* _Data shown_:
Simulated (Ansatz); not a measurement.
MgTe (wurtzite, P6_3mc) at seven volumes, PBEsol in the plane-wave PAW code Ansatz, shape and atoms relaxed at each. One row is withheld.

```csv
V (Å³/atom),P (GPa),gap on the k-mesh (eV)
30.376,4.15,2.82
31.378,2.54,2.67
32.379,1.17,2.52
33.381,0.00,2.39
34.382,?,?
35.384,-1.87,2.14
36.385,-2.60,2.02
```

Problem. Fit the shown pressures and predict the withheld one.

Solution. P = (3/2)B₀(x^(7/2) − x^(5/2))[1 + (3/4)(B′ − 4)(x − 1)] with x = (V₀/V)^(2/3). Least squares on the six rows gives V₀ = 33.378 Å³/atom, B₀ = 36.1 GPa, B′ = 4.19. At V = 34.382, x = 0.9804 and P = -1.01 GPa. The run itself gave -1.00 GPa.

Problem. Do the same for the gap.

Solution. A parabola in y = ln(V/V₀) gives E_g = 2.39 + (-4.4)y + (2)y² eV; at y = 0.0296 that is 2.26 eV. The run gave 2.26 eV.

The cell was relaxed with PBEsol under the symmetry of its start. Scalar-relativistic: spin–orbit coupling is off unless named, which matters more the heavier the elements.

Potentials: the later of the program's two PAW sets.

* _Work item_:
Copy, exactly and only, the lines above that begin with the one containing "Solution. P = (3/2)B₀(x^(7/2)" and finish with the one containing "The cell was".

* _Task output_:
Solution. P = (3/2)B₀(x^(7/2) − x^(5/2))[1 + (3/4)(B′ − 4)(x − 1)] with x = (V₀/V)^(2/3). Least squares on the six rows gives V₀ = 33.378 Å³/atom, B₀ = 36.1 GPa, B′ = 4.19. At V = 34.382, x = 0.9804 and P = -1.01 GPa. The run itself gave -1.00 GPa.

Problem. Do the same for the gap.

Solution. A parabola in y = ln(V/V₀) gives E_g = 2.39 + (-4.4)y + (2)y² eV; at y = 0.0296 that is 2.26 eV. The run gave 2.26 eV.

The cell was relaxed with PBEsol under the symmetry of its start. Scalar-relativistic: spin–orbit coupling is off unless named, which matters more the heavier the elements.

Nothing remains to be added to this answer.